+ + + + +

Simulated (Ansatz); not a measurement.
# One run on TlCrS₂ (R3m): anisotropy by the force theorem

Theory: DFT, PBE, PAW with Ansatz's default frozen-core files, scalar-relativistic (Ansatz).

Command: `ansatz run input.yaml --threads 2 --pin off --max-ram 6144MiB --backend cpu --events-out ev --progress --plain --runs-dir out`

+ + + + +

REQUIREMENT> Reproduce all of the entries verbatim.

WRITTEN RESPONSE>
Simulated (Ansatz); not a measurement.
# One run on TlCrS₂ (R3m): anisotropy by the force theorem

Theory: DFT, PBE, PAW with Ansatz's default frozen-core files, scalar-relativistic (Ansatz).

Command: `ansatz run input.yaml --threads 2 --pin off --max-ram 6144MiB --backend cpu --events-out ev --progress --plain --runs-dir out`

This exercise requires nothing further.